**Information provided**
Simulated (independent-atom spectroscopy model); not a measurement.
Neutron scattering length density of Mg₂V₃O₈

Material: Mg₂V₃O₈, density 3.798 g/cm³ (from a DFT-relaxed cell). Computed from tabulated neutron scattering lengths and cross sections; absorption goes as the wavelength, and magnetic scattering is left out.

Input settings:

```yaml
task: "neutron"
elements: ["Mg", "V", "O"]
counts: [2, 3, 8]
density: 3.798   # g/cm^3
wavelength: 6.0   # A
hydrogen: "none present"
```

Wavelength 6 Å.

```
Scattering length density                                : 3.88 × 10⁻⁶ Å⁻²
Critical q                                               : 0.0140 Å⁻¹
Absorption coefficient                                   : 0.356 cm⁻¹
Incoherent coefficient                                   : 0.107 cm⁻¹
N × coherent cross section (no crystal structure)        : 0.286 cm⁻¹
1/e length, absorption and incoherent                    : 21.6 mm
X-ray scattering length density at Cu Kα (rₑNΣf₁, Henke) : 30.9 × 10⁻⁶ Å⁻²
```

**Work item**
Retype every line of the listing, word for word, from its opening line to the line that holds "Neutron scattering length density of Mg₂V₃O₈", and include that last line too.

**Written answer**
Simulated (independent-atom spectroscopy model); not a measurement.
Neutron scattering length density of Mg₂V₃O₈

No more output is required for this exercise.